Start of Dataset records

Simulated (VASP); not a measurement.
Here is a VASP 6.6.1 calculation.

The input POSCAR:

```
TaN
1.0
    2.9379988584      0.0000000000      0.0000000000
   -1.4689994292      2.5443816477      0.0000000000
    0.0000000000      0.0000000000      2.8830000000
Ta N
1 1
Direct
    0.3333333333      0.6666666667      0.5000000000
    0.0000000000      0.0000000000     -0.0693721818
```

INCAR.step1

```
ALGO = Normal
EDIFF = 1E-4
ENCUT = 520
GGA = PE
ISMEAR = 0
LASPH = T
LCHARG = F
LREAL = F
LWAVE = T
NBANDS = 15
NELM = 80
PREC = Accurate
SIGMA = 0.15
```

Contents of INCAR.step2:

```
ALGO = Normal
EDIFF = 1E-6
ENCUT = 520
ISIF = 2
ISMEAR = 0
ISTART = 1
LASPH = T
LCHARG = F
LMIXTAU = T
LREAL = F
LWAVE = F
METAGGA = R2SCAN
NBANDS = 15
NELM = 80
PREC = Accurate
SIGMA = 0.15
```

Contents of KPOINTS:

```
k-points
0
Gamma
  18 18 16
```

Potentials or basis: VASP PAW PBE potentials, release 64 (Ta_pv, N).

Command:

End of Dataset records

- **Work request**
Every record listed above needs to be written out again exactly.

- **Exercise output**
Simulated (VASP); not a measurement.
Here is a VASP 6.6.1 calculation.

The input POSCAR:

```
TaN
1.0
    2.9379988584      0.0000000000      0.0000000000
   -1.4689994292      2.5443816477      0.0000000000
    0.0000000000      0.0000000000      2.8830000000
Ta N
1 1
Direct
    0.3333333333      0.6666666667      0.5000000000
    0.0000000000      0.0000000000     -0.0693721818
```

INCAR.step1

```
ALGO = Normal
EDIFF = 1E-4
ENCUT = 520
GGA = PE
ISMEAR = 0
LASPH = T
LCHARG = F
LREAL = F
LWAVE = T
NBANDS = 15
NELM = 80
PREC = Accurate
SIGMA = 0.15
```

Contents of INCAR.step2:

```
ALGO = Normal
EDIFF = 1E-6
ENCUT = 520
ISIF = 2
ISMEAR = 0
ISTART = 1
LASPH = T
LCHARG = F
LMIXTAU = T
LREAL = F
LWAVE = F
METAGGA = R2SCAN
NBANDS = 15
NELM = 80
PREC = Accurate
SIGMA = 0.15
```

Contents of KPOINTS:

```
k-points
0
Gamma
  18 18 16
```

Potentials or basis: VASP PAW PBE potentials, release 64 (Ta_pv, N).

Command:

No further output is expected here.